◆ LISTED ENTRIES ◆
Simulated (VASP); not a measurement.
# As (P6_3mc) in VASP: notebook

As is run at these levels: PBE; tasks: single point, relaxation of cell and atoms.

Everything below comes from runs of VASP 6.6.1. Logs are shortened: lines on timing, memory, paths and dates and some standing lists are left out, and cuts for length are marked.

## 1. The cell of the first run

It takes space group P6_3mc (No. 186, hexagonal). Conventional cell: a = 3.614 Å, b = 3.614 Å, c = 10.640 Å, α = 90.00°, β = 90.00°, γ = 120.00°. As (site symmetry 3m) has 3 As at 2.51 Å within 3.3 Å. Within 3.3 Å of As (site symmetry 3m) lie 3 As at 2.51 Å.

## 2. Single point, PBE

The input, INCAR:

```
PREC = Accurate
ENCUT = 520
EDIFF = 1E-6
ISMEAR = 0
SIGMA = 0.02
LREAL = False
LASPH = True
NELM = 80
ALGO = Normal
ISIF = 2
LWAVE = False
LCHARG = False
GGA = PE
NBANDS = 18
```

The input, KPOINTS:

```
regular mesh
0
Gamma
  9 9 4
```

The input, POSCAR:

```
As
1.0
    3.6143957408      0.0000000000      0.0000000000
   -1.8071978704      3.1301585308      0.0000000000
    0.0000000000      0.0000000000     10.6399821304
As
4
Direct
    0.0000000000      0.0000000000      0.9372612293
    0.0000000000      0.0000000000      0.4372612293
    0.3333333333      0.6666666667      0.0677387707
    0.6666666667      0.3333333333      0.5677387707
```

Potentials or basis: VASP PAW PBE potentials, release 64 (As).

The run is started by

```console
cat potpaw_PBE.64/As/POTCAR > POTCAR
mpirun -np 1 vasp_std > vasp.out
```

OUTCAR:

◆ WORK ITEM ◆
What you output must be the lines from the opening of the material above up to and including the line with "## 1. The cell of the first run", reproduced exactly.

◆ REPLY ◆
Simulated (VASP); not a measurement.
# As (P6_3mc) in VASP: notebook

As is run at these levels: PBE; tasks: single point, relaxation of cell and atoms.

Everything below comes from runs of VASP 6.6.1. Logs are shortened: lines on timing, memory, paths and dates and some standing lists are left out, and cuts for length are marked.

## 1. The cell of the first run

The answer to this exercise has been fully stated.